▶ [TASK ITEM]: Retype word for word the lines of the data below, from the first to the one bearing "### Step 1. The cell of the first run", with that one included.

▶ [EXCERPTED RECORDS]:
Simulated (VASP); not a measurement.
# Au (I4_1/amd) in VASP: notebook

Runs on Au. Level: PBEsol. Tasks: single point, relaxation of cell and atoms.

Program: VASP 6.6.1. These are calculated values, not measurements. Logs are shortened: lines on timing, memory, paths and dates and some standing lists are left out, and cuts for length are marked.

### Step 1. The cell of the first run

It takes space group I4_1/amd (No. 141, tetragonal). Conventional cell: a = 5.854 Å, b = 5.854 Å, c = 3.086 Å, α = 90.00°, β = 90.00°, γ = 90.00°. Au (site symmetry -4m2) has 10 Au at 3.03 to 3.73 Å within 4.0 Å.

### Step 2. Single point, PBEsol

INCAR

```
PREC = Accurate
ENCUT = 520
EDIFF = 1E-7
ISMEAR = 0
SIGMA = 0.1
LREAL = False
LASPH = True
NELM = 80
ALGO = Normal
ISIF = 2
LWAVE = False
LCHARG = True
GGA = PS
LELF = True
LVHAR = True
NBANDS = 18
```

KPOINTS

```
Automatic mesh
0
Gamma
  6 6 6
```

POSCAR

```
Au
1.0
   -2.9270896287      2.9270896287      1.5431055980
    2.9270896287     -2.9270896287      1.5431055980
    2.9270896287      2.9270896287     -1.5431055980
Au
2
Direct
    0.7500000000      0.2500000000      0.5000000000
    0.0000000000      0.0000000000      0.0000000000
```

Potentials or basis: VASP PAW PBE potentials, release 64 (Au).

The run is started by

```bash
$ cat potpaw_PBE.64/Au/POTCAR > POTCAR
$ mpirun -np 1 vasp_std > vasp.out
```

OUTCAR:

▶ [ANSWER AREA]:
Simulated (VASP); not a measurement.
# Au (I4_1/amd) in VASP: notebook

Runs on Au. Level: PBEsol. Tasks: single point, relaxation of cell and atoms.

Program: VASP 6.6.1. These are calculated values, not measurements. Logs are shortened: lines on timing, memory, paths and dates and some standing lists are left out, and cuts for length are marked.

### Step 1. The cell of the first run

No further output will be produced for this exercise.